=== Section Start ===

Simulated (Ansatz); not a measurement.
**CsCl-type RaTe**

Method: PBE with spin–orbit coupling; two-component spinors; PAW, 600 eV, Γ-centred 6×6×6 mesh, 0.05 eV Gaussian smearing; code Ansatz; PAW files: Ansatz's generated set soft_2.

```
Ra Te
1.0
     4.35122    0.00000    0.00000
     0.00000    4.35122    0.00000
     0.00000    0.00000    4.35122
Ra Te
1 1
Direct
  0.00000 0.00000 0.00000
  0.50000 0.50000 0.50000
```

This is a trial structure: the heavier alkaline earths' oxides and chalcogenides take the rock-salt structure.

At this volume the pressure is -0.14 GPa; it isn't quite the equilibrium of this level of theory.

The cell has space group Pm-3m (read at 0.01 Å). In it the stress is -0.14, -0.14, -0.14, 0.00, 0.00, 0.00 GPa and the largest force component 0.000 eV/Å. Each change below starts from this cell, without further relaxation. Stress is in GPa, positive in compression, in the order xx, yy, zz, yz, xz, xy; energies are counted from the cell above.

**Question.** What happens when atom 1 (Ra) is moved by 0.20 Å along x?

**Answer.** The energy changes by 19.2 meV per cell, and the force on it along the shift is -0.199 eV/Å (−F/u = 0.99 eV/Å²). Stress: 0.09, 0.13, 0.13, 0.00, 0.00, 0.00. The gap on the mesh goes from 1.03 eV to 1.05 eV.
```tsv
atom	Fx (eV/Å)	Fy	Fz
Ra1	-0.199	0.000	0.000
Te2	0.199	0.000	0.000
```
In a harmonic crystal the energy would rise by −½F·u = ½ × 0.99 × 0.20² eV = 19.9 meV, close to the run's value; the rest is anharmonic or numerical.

=== Section End ===

Work task:
From the material above, set down exactly the lines between the line holding "This is a trial" and the line holding "At this volume", inclusive. Include nothing else.

Response:
This is a trial structure: the heavier alkaline earths' oxides and chalcogenides take the rock-salt structure.

At this volume the pressure is -0.14 GPa; it isn't quite the equilibrium of this level of theory.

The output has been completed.